GIVEN DATA →
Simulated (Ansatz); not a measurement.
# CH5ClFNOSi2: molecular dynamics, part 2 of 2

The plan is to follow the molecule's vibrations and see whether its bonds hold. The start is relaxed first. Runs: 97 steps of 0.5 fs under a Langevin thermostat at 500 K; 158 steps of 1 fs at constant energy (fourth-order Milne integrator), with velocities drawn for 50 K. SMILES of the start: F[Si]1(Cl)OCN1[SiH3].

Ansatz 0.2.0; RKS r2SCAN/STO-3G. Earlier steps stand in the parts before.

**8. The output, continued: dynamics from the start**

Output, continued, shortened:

ACTION ITEM →
Retype, exactly and in full, the listing from its first line to the one holding "from the start**", both included.

SOLUTION →
Simulated (Ansatz); not a measurement.
# CH5ClFNOSi2: molecular dynamics, part 2 of 2

The plan is to follow the molecule's vibrations and see whether its bonds hold. The start is relaxed first. Runs: 97 steps of 0.5 fs under a Langevin thermostat at 500 K; 158 steps of 1 fs at constant energy (fourth-order Milne integrator), with velocities drawn for 50 K. SMILES of the start: F[Si]1(Cl)OCN1[SiH3].

Ansatz 0.2.0; RKS r2SCAN/STO-3G. Earlier steps stand in the parts before.

**8. The output, continued: dynamics from the start**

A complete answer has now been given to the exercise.